Lines after the one containing "Problem. Determine the" are to be omitted; print exactly each line from the start of the records up to and including it.

============================================================

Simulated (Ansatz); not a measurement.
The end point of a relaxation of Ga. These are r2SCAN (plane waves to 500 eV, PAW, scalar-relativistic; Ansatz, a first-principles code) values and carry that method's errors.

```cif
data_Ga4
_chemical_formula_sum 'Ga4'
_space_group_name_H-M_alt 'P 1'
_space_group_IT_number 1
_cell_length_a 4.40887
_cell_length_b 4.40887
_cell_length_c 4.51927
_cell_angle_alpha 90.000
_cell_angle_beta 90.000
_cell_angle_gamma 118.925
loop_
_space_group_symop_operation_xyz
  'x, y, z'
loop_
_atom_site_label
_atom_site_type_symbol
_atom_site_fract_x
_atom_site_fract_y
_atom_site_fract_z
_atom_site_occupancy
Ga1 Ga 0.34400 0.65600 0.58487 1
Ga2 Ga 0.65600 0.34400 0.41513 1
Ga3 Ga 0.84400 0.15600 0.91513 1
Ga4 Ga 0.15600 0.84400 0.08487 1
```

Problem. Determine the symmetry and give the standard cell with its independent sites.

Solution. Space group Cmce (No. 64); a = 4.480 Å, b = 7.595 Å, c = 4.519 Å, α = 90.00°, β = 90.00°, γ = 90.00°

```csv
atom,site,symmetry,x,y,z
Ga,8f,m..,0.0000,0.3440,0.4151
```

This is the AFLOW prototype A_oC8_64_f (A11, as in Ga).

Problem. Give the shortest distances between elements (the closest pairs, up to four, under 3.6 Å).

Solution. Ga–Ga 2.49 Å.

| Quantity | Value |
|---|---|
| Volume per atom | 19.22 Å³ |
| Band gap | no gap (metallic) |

============================================================

### Result
Simulated (Ansatz); not a measurement.
The end point of a relaxation of Ga. These are r2SCAN (plane waves to 500 eV, PAW, scalar-relativistic; Ansatz, a first-principles code) values and carry that method's errors.

```cif
data_Ga4
_chemical_formula_sum 'Ga4'
_space_group_name_H-M_alt 'P 1'
_space_group_IT_number 1
_cell_length_a 4.40887
_cell_length_b 4.40887
_cell_length_c 4.51927
_cell_angle_alpha 90.000
_cell_angle_beta 90.000
_cell_angle_gamma 118.925
loop_
_space_group_symop_operation_xyz
  'x, y, z'
loop_
_atom_site_label
_atom_site_type_symbol
_atom_site_fract_x
_atom_site_fract_y
_atom_site_fract_z
_atom_site_occupancy
Ga1 Ga 0.34400 0.65600 0.58487 1
Ga2 Ga 0.65600 0.34400 0.41513 1
Ga3 Ga 0.84400 0.15600 0.91513 1
Ga4 Ga 0.15600 0.84400 0.08487 1
```

Problem. Determine the symmetry and give the standard cell with its independent sites.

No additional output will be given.